== WORK REQUEST ==
Please reproduce the entries below exactly, starting at the first line and ending with the line that holds "500 | 420 |".

== SUPPLIED DATA ==
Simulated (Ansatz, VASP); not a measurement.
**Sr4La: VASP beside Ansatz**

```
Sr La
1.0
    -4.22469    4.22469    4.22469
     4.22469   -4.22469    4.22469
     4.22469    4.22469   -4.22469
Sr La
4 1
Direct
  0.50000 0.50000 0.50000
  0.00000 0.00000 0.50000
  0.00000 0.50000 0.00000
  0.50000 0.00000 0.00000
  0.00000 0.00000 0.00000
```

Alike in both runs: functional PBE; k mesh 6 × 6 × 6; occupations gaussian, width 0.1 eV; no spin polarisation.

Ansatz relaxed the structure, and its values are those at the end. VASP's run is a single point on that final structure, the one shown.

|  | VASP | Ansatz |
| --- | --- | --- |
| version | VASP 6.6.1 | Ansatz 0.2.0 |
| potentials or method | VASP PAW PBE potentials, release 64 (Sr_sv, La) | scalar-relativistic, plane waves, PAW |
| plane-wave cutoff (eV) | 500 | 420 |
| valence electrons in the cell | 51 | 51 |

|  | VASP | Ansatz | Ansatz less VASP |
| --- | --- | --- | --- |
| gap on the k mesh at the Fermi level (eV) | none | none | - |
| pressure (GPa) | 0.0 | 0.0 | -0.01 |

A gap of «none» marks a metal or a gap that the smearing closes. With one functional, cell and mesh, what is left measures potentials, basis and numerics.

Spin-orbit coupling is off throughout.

== ANSWER SECTION ==
Simulated (Ansatz, VASP); not a measurement.
**Sr4La: VASP beside Ansatz**

```
Sr La
1.0
    -4.22469    4.22469    4.22469
     4.22469   -4.22469    4.22469
     4.22469    4.22469   -4.22469
Sr La
4 1
Direct
  0.50000 0.50000 0.50000
  0.00000 0.00000 0.50000
  0.00000 0.50000 0.00000
  0.50000 0.00000 0.00000
  0.00000 0.00000 0.00000
```

Alike in both runs: functional PBE; k mesh 6 × 6 × 6; occupations gaussian, width 0.1 eV; no spin polarisation.

Ansatz relaxed the structure, and its values are those at the end. VASP's run is a single point on that final structure, the one shown.

|  | VASP | Ansatz |
| --- | --- | --- |
| version | VASP 6.6.1 | Ansatz 0.2.0 |
| potentials or method | VASP PAW PBE potentials, release 64 (Sr_sv, La) | scalar-relativistic, plane waves, PAW |
| plane-wave cutoff (eV) | 500 | 420 |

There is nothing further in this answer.